→ **ASSIGNED TASK**
Restate word for word the lines that begin the listing and end with the line holding "what it gained.".

→ **INPUT DATA**
┏━━
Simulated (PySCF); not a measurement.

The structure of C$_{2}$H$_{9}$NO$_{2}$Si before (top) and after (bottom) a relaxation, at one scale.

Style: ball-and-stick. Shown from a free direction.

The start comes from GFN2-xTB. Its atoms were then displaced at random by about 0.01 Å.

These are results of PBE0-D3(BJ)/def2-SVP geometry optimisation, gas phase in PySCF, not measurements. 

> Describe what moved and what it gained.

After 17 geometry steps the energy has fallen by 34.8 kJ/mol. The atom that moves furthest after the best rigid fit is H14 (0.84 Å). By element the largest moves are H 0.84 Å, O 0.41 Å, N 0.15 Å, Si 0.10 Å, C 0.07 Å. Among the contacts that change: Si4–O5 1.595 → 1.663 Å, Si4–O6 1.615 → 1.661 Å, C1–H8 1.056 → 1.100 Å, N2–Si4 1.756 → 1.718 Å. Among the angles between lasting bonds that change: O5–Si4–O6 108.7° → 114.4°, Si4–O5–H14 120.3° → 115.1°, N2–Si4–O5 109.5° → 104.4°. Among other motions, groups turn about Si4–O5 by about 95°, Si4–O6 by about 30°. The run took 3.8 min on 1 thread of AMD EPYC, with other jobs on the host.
┗━━

→ **RESULT**
Simulated (PySCF); not a measurement.

The structure of C$_{2}$H$_{9}$NO$_{2}$Si before (top) and after (bottom) a relaxation, at one scale.

Style: ball-and-stick. Shown from a free direction.

The start comes from GFN2-xTB. Its atoms were then displaced at random by about 0.01 Å.

These are results of PBE0-D3(BJ)/def2-SVP geometry optimisation, gas phase in PySCF, not measurements. 

> Describe what moved and what it gained.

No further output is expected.